▸ Work order:
Give an exact copy of every entry.

[[ Information supplied open ]]
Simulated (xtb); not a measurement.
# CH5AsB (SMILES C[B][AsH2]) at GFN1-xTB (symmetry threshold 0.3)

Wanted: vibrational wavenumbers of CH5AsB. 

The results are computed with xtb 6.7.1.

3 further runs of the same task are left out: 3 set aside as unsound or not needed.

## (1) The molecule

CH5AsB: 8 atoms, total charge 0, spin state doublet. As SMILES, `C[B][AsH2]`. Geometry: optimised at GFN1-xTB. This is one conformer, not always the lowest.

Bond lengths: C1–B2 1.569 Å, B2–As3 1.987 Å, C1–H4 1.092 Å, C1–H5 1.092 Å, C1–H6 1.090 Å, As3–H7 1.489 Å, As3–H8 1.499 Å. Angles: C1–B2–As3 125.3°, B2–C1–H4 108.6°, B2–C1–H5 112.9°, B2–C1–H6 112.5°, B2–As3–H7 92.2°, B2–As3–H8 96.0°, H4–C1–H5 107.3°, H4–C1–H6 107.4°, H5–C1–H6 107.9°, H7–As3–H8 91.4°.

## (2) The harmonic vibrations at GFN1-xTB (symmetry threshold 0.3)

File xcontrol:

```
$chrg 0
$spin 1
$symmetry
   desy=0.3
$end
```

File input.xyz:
[[ Information supplied closed ]]

▸ Problem solution:
Simulated (xtb); not a measurement.
# CH5AsB (SMILES C[B][AsH2]) at GFN1-xTB (symmetry threshold 0.3)

Wanted: vibrational wavenumbers of CH5AsB. 

The results are computed with xtb 6.7.1.

3 further runs of the same task are left out: 3 set aside as unsound or not needed.

## (1) The molecule

CH5AsB: 8 atoms, total charge 0, spin state doublet. As SMILES, `C[B][AsH2]`. Geometry: optimised at GFN1-xTB. This is one conformer, not always the lowest.

Bond lengths: C1–B2 1.569 Å, B2–As3 1.987 Å, C1–H4 1.092 Å, C1–H5 1.092 Å, C1–H6 1.090 Å, As3–H7 1.489 Å, As3–H8 1.499 Å. Angles: C1–B2–As3 125.3°, B2–C1–H4 108.6°, B2–C1–H5 112.9°, B2–C1–H6 112.5°, B2–As3–H7 92.2°, B2–As3–H8 96.0°, H4–C1–H5 107.3°, H4–C1–H6 107.4°, H5–C1–H6 107.9°, H7–As3–H8 91.4°.

## (2) The harmonic vibrations at GFN1-xTB (symmetry threshold 0.3)

File xcontrol:

```
$chrg 0
$spin 1
$symmetry
   desy=0.3
$end
```

File input.xyz:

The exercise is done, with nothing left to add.